## Data excerpts
+ + +
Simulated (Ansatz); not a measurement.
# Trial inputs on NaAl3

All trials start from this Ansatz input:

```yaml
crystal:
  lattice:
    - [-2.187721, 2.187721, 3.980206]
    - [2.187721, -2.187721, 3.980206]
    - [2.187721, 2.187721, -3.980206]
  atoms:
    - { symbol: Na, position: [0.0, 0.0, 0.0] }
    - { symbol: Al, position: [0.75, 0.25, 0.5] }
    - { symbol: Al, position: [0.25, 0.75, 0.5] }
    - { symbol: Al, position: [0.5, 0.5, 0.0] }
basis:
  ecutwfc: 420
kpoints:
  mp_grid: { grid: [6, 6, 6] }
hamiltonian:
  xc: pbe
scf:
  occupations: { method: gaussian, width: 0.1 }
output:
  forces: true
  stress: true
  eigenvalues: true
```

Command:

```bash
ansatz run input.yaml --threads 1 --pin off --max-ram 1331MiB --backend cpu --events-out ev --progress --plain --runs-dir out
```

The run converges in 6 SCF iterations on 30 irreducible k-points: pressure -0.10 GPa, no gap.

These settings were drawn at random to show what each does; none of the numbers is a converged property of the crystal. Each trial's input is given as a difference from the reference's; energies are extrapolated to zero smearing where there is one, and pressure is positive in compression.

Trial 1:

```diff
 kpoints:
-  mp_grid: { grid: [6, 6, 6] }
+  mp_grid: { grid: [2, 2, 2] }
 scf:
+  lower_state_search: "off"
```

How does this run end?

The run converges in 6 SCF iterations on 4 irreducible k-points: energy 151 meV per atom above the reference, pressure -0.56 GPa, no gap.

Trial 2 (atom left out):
+ + +

## Work order
Retype the records in their entirety, matching each one exactly.

## Solution
Simulated (Ansatz); not a measurement.
# Trial inputs on NaAl3

All trials start from this Ansatz input:

```yaml
crystal:
  lattice:
    - [-2.187721, 2.187721, 3.980206]
    - [2.187721, -2.187721, 3.980206]
    - [2.187721, 2.187721, -3.980206]
  atoms:
    - { symbol: Na, position: [0.0, 0.0, 0.0] }
    - { symbol: Al, position: [0.75, 0.25, 0.5] }
    - { symbol: Al, position: [0.25, 0.75, 0.5] }
    - { symbol: Al, position: [0.5, 0.5, 0.0] }
basis:
  ecutwfc: 420
kpoints:
  mp_grid: { grid: [6, 6, 6] }
hamiltonian:
  xc: pbe
scf:
  occupations: { method: gaussian, width: 0.1 }
output:
  forces: true
  stress: true
  eigenvalues: true
```

Command:

```bash
ansatz run input.yaml --threads 1 --pin off --max-ram 1331MiB --backend cpu --events-out ev --progress --plain --runs-dir out
```

The run converges in 6 SCF iterations on 30 irreducible k-points: pressure -0.10 GPa, no gap.

These settings were drawn at random to show what each does; none of the numbers is a converged property of the crystal. Each trial's input is given as a difference from the reference's; energies are extrapolated to zero smearing where there is one, and pressure is positive in compression.

Trial 1:

```diff
 kpoints:
-  mp_grid: { grid: [6, 6, 6] }
+  mp_grid: { grid: [2, 2, 2] }
 scf:
+  lower_state_search: "off"
```

How does this run end?

The run converges in 6 SCF iterations on 4 irreducible k-points: energy 151 meV per atom above the reference, pressure -0.56 GPa, no gap.

Trial 2 (atom left out):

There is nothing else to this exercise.